» Brief:
Each entry needs to be reproduced verbatim.

***** Data provided

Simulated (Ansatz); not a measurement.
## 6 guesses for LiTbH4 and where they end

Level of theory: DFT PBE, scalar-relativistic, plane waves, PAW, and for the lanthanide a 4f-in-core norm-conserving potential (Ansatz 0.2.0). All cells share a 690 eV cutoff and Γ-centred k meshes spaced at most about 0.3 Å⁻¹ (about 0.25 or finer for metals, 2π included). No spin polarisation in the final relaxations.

**********

» Task answer:
Simulated (Ansatz); not a measurement.
## 6 guesses for LiTbH4 and where they end

Level of theory: DFT PBE, scalar-relativistic, plane waves, PAW, and for the lanthanide a 4f-in-core norm-conserving potential (Ansatz 0.2.0). All cells share a 690 eV cutoff and Γ-centred k meshes spaced at most about 0.3 Å⁻¹ (about 0.25 or finer for metals, 2π included). No spin polarisation in the final relaxations.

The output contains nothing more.